-- Excerpted records --
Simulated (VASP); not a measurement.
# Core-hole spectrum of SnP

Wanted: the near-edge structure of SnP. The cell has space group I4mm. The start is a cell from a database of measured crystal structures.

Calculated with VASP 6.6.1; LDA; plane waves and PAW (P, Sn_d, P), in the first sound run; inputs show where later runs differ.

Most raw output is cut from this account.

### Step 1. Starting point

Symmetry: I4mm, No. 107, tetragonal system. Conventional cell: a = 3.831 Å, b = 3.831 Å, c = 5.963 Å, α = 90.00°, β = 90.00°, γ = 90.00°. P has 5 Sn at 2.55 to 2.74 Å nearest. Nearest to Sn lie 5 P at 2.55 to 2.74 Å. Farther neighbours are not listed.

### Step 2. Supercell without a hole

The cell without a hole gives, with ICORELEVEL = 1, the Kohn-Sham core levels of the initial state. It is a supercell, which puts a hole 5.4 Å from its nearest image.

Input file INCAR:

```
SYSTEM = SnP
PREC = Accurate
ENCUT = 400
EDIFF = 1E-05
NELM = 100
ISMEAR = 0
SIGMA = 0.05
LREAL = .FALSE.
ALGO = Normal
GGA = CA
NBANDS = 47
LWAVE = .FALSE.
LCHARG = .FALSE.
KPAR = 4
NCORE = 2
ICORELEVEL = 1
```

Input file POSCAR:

-- Work item --
Line by line, the data should be returned exactly as written.

-- Problem solution --
Simulated (VASP); not a measurement.
# Core-hole spectrum of SnP

Wanted: the near-edge structure of SnP. The cell has space group I4mm. The start is a cell from a database of measured crystal structures.

Calculated with VASP 6.6.1; LDA; plane waves and PAW (P, Sn_d, P), in the first sound run; inputs show where later runs differ.

Most raw output is cut from this account.

### Step 1. Starting point

Symmetry: I4mm, No. 107, tetragonal system. Conventional cell: a = 3.831 Å, b = 3.831 Å, c = 5.963 Å, α = 90.00°, β = 90.00°, γ = 90.00°. P has 5 Sn at 2.55 to 2.74 Å nearest. Nearest to Sn lie 5 P at 2.55 to 2.74 Å. Farther neighbours are not listed.

### Step 2. Supercell without a hole

The cell without a hole gives, with ICORELEVEL = 1, the Kohn-Sham core levels of the initial state. It is a supercell, which puts a hole 5.4 Å from its nearest image.

Input file INCAR:

```
SYSTEM = SnP
PREC = Accurate
ENCUT = 400
EDIFF = 1E-05
NELM = 100
ISMEAR = 0
SIGMA = 0.05
LREAL = .FALSE.
ALGO = Normal
GGA = CA
NBANDS = 47
LWAVE = .FALSE.
LCHARG = .FALSE.
KPAR = 4
NCORE = 2
ICORELEVEL = 1
```

Input file POSCAR:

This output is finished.